*** Begin section ***

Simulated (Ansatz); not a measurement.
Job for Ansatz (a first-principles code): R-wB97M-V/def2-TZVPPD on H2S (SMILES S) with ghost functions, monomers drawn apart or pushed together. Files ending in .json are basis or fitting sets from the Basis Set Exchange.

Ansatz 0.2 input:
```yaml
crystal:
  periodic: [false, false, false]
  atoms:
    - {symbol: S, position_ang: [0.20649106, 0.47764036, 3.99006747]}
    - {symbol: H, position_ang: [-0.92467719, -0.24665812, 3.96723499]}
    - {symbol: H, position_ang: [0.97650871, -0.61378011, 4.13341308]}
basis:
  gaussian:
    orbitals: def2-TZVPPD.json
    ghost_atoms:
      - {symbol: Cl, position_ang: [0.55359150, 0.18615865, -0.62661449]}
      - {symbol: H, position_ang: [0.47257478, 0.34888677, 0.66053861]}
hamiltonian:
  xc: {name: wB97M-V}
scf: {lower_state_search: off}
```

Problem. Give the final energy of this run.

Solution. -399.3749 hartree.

*** End section ***

Work item – Retype, exactly as written, everything from the first line of the data above through the line containing "Problem. Give the final energy of this run.". Nothing else should appear.

Task response –
Simulated (Ansatz); not a measurement.
Job for Ansatz (a first-principles code): R-wB97M-V/def2-TZVPPD on H2S (SMILES S) with ghost functions, monomers drawn apart or pushed together. Files ending in .json are basis or fitting sets from the Basis Set Exchange.

Ansatz 0.2 input:
```yaml
crystal:
  periodic: [false, false, false]
  atoms:
    - {symbol: S, position_ang: [0.20649106, 0.47764036, 3.99006747]}
    - {symbol: H, position_ang: [-0.92467719, -0.24665812, 3.96723499]}
    - {symbol: H, position_ang: [0.97650871, -0.61378011, 4.13341308]}
basis:
  gaussian:
    orbitals: def2-TZVPPD.json
    ghost_atoms:
      - {symbol: Cl, position_ang: [0.55359150, 0.18615865, -0.62661449]}
      - {symbol: H, position_ang: [0.47257478, 0.34888677, 0.66053861]}
hamiltonian:
  xc: {name: wB97M-V}
scf: {lower_state_search: off}
```

Problem. Give the final energy of this run.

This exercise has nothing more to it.